**WORK INSTRUCTION**
What is needed here is an exact copy of all the records below.

(Beginning of INFORMATION GIVEN)

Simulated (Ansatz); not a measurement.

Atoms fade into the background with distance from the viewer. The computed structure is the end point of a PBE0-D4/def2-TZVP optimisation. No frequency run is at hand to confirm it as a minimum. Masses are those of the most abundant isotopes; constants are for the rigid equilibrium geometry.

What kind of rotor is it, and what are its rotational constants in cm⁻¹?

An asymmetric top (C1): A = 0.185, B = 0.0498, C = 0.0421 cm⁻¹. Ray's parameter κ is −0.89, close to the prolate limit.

(End of INFORMATION GIVEN)

**EXERCISE SOLUTION**
Simulated (Ansatz); not a measurement.

Atoms fade into the background with distance from the viewer. The computed structure is the end point of a PBE0-D4/def2-TZVP optimisation. No frequency run is at hand to confirm it as a minimum. Masses are those of the most abundant isotopes; constants are for the rigid equilibrium geometry.

What kind of rotor is it, and what are its rotational constants in cm⁻¹?

An asymmetric top (C1): A = 0.185, B = 0.0498, C = 0.0421 cm⁻¹. Ray's parameter κ is −0.89, close to the prolate limit.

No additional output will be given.